= Work instruction =
Each record below needs to be set down again exactly.

------------------------------------

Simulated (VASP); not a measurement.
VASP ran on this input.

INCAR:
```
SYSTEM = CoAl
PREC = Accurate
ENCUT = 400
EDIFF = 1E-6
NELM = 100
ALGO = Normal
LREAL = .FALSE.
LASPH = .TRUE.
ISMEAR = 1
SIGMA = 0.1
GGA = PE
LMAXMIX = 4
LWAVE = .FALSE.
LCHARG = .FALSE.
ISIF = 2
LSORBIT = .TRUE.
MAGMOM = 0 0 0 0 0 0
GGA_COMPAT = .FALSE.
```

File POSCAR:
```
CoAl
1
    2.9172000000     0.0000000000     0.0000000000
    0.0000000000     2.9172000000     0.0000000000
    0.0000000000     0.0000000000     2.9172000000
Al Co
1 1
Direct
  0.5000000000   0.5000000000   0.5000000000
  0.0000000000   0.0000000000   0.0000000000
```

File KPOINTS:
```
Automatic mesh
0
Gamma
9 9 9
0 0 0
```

------------------------------------

= Exercise response =
Simulated (VASP); not a measurement.
VASP ran on this input.

INCAR:
```
SYSTEM = CoAl
PREC = Accurate
ENCUT = 400
EDIFF = 1E-6
NELM = 100
ALGO = Normal
LREAL = .FALSE.
LASPH = .TRUE.
ISMEAR = 1
SIGMA = 0.1
GGA = PE
LMAXMIX = 4
LWAVE = .FALSE.
LCHARG = .FALSE.
ISIF = 2
LSORBIT = .TRUE.
MAGMOM = 0 0 0 0 0 0
GGA_COMPAT = .FALSE.
```

File POSCAR:
```
CoAl
1
    2.9172000000     0.0000000000     0.0000000000
    0.0000000000     2.9172000000     0.0000000000
    0.0000000000     0.0000000000     2.9172000000
Al Co
1 1
Direct
  0.5000000000   0.5000000000   0.5000000000
  0.0000000000   0.0000000000   0.0000000000
```

File KPOINTS:
```
Automatic mesh
0
Gamma
9 9 9
0 0 0
```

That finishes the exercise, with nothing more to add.